------------

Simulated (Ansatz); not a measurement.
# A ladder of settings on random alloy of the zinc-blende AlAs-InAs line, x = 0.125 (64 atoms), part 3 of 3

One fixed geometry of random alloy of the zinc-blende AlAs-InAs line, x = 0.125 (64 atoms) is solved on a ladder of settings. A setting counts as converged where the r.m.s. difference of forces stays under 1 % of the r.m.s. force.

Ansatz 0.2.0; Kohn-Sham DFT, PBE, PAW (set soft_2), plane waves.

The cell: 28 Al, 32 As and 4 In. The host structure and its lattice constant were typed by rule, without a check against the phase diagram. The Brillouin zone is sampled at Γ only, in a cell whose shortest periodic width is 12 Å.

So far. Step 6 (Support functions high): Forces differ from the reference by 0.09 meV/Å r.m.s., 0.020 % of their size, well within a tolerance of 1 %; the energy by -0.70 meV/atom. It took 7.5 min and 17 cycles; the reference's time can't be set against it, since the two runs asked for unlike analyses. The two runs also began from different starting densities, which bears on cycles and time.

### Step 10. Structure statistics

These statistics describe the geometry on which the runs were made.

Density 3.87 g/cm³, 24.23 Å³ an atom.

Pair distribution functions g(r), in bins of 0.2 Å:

------------

• _ASSIGNED TASK_
Type out the entries exactly as they appear above.

• _ANSWER BOX_
Simulated (Ansatz); not a measurement.
# A ladder of settings on random alloy of the zinc-blende AlAs-InAs line, x = 0.125 (64 atoms), part 3 of 3

One fixed geometry of random alloy of the zinc-blende AlAs-InAs line, x = 0.125 (64 atoms) is solved on a ladder of settings. A setting counts as converged where the r.m.s. difference of forces stays under 1 % of the r.m.s. force.

Ansatz 0.2.0; Kohn-Sham DFT, PBE, PAW (set soft_2), plane waves.

The cell: 28 Al, 32 As and 4 In. The host structure and its lattice constant were typed by rule, without a check against the phase diagram. The Brillouin zone is sampled at Γ only, in a cell whose shortest periodic width is 12 Å.

So far. Step 6 (Support functions high): Forces differ from the reference by 0.09 meV/Å r.m.s., 0.020 % of their size, well within a tolerance of 1 %; the energy by -0.70 meV/atom. It took 7.5 min and 17 cycles; the reference's time can't be set against it, since the two runs asked for unlike analyses. The two runs also began from different starting densities, which bears on cycles and time.

### Step 10. Structure statistics

These statistics describe the geometry on which the runs were made.

Density 3.87 g/cm³, 24.23 Å³ an atom.

Pair distribution functions g(r), in bins of 0.2 Å:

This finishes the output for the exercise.